--- Assignment ---
The lines from the start of the data through the line containing "Answer. The ELF" are to be reproduced exactly, both ends included.

--- Raw data Enclosed Below ---

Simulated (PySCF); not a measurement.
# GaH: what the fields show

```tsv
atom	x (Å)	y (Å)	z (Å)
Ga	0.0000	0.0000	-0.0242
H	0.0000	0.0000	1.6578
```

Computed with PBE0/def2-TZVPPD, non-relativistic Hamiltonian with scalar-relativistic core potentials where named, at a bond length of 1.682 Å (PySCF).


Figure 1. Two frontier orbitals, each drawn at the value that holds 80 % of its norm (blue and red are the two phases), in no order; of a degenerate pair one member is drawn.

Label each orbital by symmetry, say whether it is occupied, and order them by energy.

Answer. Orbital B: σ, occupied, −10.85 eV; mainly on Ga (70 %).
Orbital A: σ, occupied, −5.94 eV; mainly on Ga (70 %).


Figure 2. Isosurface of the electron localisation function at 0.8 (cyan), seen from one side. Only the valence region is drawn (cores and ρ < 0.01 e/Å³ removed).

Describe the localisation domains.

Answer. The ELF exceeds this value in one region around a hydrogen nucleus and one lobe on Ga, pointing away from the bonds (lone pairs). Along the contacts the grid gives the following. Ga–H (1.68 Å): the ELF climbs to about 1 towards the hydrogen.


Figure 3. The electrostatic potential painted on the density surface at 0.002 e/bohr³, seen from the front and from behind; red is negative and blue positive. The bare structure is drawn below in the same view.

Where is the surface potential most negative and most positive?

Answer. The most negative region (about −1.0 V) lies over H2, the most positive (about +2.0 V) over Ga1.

--- End of Enclosed Raw data ---

--- Written solution ---
Simulated (PySCF); not a measurement.
# GaH: what the fields show

```tsv
atom	x (Å)	y (Å)	z (Å)
Ga	0.0000	0.0000	-0.0242
H	0.0000	0.0000	1.6578
```

Computed with PBE0/def2-TZVPPD, non-relativistic Hamiltonian with scalar-relativistic core potentials where named, at a bond length of 1.682 Å (PySCF).


Figure 1. Two frontier orbitals, each drawn at the value that holds 80 % of its norm (blue and red are the two phases), in no order; of a degenerate pair one member is drawn.

Label each orbital by symmetry, say whether it is occupied, and order them by energy.

Answer. Orbital B: σ, occupied, −10.85 eV; mainly on Ga (70 %).
Orbital A: σ, occupied, −5.94 eV; mainly on Ga (70 %).


Figure 2. Isosurface of the electron localisation function at 0.8 (cyan), seen from one side. Only the valence region is drawn (cores and ρ < 0.01 e/Å³ removed).

Describe the localisation domains.

Answer. The ELF exceeds this value in one region around a hydrogen nucleus and one lobe on Ga, pointing away from the bonds (lone pairs). Along the contacts the grid gives the following. Ga–H (1.68 Å): the ELF climbs to about 1 towards the hydrogen.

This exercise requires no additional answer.